• • •

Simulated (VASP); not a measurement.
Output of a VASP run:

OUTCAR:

• • •

The data above should be reproduced in full, word for word.

Simulated (VASP); not a measurement.
Output of a VASP run:

OUTCAR:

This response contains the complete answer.